- [EXERCISE]:
No line of the records may be dropped; print them all again exactly.

___ EXTRACTED ENTRIES ___

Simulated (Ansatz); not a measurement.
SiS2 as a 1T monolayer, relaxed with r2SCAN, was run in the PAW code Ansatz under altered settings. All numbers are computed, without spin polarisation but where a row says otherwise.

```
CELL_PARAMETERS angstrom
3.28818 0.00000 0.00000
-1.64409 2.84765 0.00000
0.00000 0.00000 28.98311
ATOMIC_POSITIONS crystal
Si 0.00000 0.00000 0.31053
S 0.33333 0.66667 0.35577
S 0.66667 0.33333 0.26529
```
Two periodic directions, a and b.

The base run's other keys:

___

- [PROBLEM SOLUTION]:
Simulated (Ansatz); not a measurement.
SiS2 as a 1T monolayer, relaxed with r2SCAN, was run in the PAW code Ansatz under altered settings. All numbers are computed, without spin polarisation but where a row says otherwise.

```
CELL_PARAMETERS angstrom
3.28818 0.00000 0.00000
-1.64409 2.84765 0.00000
0.00000 0.00000 28.98311
ATOMIC_POSITIONS crystal
Si 0.00000 0.00000 0.31053
S 0.33333 0.66667 0.35577
S 0.66667 0.33333 0.26529
```
Two periodic directions, a and b.

The base run's other keys:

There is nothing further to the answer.